REQUIRED ACTION — Transcribe every record without leaving anything out or changing a word.

• • • •

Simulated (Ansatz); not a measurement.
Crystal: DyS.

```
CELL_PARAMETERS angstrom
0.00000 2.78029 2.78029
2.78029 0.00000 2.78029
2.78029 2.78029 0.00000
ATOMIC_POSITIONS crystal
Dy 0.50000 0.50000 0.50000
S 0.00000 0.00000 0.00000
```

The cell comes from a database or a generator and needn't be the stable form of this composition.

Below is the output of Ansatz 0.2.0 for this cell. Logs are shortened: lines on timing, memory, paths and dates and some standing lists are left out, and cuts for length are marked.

• • • •

TASK ANSWER —
Simulated (Ansatz); not a measurement.
Crystal: DyS.

```
CELL_PARAMETERS angstrom
0.00000 2.78029 2.78029
2.78029 0.00000 2.78029
2.78029 2.78029 0.00000
ATOMIC_POSITIONS crystal
Dy 0.50000 0.50000 0.50000
S 0.00000 0.00000 0.00000
```

The cell comes from a database or a generator and needn't be the stable form of this composition.

Below is the output of Ansatz 0.2.0 for this cell. Logs are shortened: lines on timing, memory, paths and dates and some standing lists are left out, and cuts for length are marked.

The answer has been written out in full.